Transcribe every record verbatim.

[[ EXCERPTED DATA open ]]

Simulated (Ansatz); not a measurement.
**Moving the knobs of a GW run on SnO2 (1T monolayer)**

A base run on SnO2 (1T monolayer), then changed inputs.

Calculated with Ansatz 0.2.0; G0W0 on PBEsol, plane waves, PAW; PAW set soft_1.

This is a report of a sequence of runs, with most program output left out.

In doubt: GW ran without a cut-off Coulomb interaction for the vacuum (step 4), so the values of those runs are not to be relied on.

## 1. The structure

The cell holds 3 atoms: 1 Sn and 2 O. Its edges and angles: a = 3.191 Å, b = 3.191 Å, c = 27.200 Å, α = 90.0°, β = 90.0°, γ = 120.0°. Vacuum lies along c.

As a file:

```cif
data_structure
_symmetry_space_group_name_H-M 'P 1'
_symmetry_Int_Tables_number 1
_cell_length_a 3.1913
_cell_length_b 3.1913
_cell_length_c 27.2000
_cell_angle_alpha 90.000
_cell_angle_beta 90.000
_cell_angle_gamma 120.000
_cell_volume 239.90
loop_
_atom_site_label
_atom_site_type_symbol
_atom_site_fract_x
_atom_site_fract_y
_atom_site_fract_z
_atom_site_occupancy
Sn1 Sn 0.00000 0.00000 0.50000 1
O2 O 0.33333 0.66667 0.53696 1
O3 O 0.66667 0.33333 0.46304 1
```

[[ EXCERPTED DATA closed ]]

# RESPONSE:
Simulated (Ansatz); not a measurement.
**Moving the knobs of a GW run on SnO2 (1T monolayer)**

A base run on SnO2 (1T monolayer), then changed inputs.

Calculated with Ansatz 0.2.0; G0W0 on PBEsol, plane waves, PAW; PAW set soft_1.

This is a report of a sequence of runs, with most program output left out.

In doubt: GW ran without a cut-off Coulomb interaction for the vacuum (step 4), so the values of those runs are not to be relied on.

## 1. The structure

The cell holds 3 atoms: 1 Sn and 2 O. Its edges and angles: a = 3.191 Å, b = 3.191 Å, c = 27.200 Å, α = 90.0°, β = 90.0°, γ = 120.0°. Vacuum lies along c.

As a file:

```cif
data_structure
_symmetry_space_group_name_H-M 'P 1'
_symmetry_Int_Tables_number 1
_cell_length_a 3.1913
_cell_length_b 3.1913
_cell_length_c 27.2000
_cell_angle_alpha 90.000
_cell_angle_beta 90.000
_cell_angle_gamma 120.000
_cell_volume 239.90
loop_
_atom_site_label
_atom_site_type_symbol
_atom_site_fract_x
_atom_site_fract_y
_atom_site_fract_z
_atom_site_occupancy
Sn1 Sn 0.00000 0.00000 0.50000 1
O2 O 0.33333 0.66667 0.53696 1
O3 O 0.66667 0.33333 0.46304 1
```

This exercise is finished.